*ASSIGNMENT*
Retype every entry precisely and keep each line whole.

*DATA EXCERPTS*
· · · · · · ·

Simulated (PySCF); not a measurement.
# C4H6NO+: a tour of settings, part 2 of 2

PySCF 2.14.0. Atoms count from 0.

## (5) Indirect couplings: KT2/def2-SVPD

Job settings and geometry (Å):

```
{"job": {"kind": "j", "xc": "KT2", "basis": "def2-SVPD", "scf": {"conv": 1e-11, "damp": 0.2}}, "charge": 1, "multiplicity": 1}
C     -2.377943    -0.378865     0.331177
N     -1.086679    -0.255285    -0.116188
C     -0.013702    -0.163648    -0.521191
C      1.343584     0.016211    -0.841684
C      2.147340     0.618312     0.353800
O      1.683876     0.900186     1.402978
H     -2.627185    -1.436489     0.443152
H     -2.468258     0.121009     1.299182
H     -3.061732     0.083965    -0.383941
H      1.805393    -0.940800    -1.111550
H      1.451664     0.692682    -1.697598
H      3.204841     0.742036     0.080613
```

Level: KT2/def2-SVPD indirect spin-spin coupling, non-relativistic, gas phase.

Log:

· · · · · · ·

*RESULT*
Simulated (PySCF); not a measurement.
# C4H6NO+: a tour of settings, part 2 of 2

PySCF 2.14.0. Atoms count from 0.

## (5) Indirect couplings: KT2/def2-SVPD

Job settings and geometry (Å):

```
{"job": {"kind": "j", "xc": "KT2", "basis": "def2-SVPD", "scf": {"conv": 1e-11, "damp": 0.2}}, "charge": 1, "multiplicity": 1}
C     -2.377943    -0.378865     0.331177
N     -1.086679    -0.255285    -0.116188
C     -0.013702    -0.163648    -0.521191
C      1.343584     0.016211    -0.841684
C      2.147340     0.618312     0.353800
O      1.683876     0.900186     1.402978
H     -2.627185    -1.436489     0.443152
H     -2.468258     0.121009     1.299182
H     -3.061732     0.083965    -0.383941
H      1.805393    -0.940800    -1.111550
H      1.451664     0.692682    -1.697598
H      3.204841     0.742036     0.080613
```

Level: KT2/def2-SVPD indirect spin-spin coupling, non-relativistic, gas phase.

Log:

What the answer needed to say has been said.